■ **TASK ITEM**
Restate word for word the entries below, starting with the line with "Material: La₄As₃, density" and continuing through the line with "Problem. How do". Include both of those lines and no others.

■ **RECORDED INFORMATION**
/---

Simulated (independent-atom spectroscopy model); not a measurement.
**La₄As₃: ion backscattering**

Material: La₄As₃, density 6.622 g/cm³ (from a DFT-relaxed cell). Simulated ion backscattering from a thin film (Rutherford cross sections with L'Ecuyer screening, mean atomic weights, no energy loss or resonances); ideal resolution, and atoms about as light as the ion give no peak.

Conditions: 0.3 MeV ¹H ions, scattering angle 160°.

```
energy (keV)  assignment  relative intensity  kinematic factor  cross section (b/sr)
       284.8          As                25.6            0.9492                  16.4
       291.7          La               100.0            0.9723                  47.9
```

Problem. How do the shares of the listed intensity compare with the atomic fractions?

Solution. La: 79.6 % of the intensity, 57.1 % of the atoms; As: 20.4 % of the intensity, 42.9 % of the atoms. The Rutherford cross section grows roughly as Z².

\---

■ **WORKED SOLUTION**
Material: La₄As₃, density 6.622 g/cm³ (from a DFT-relaxed cell). Simulated ion backscattering from a thin film (Rutherford cross sections with L'Ecuyer screening, mean atomic weights, no energy loss or resonances); ideal resolution, and atoms about as light as the ion give no peak.

Conditions: 0.3 MeV ¹H ions, scattering angle 160°.

```
energy (keV)  assignment  relative intensity  kinematic factor  cross section (b/sr)
       284.8          As                25.6            0.9492                  16.4
       291.7          La               100.0            0.9723                  47.9
```

Problem. How do the shares of the listed intensity compare with the atomic fractions?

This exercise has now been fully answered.